•••
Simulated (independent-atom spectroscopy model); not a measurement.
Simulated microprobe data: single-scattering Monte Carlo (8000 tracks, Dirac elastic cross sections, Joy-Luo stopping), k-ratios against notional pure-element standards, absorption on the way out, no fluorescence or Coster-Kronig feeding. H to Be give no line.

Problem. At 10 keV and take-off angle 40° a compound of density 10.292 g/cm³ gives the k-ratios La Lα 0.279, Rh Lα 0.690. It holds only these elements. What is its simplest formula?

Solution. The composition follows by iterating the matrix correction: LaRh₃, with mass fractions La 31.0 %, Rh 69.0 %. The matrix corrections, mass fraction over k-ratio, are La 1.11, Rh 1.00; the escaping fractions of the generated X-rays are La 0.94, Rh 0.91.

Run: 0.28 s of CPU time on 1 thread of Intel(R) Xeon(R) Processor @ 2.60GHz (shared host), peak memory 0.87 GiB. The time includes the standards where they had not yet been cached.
•••

■ **Required action**
Retype each line above with no alterations.

■ **Answer box**
Simulated (independent-atom spectroscopy model); not a measurement.
Simulated microprobe data: single-scattering Monte Carlo (8000 tracks, Dirac elastic cross sections, Joy-Luo stopping), k-ratios against notional pure-element standards, absorption on the way out, no fluorescence or Coster-Kronig feeding. H to Be give no line.

Problem. At 10 keV and take-off angle 40° a compound of density 10.292 g/cm³ gives the k-ratios La Lα 0.279, Rh Lα 0.690. It holds only these elements. What is its simplest formula?

Solution. The composition follows by iterating the matrix correction: LaRh₃, with mass fractions La 31.0 %, Rh 69.0 %. The matrix corrections, mass fraction over k-ratio, are La 1.11, Rh 1.00; the escaping fractions of the generated X-rays are La 0.94, Rh 0.91.

Run: 0.28 s of CPU time on 1 thread of Intel(R) Xeon(R) Processor @ 2.60GHz (shared host), peak memory 0.87 GiB. The time includes the standards where they had not yet been cached.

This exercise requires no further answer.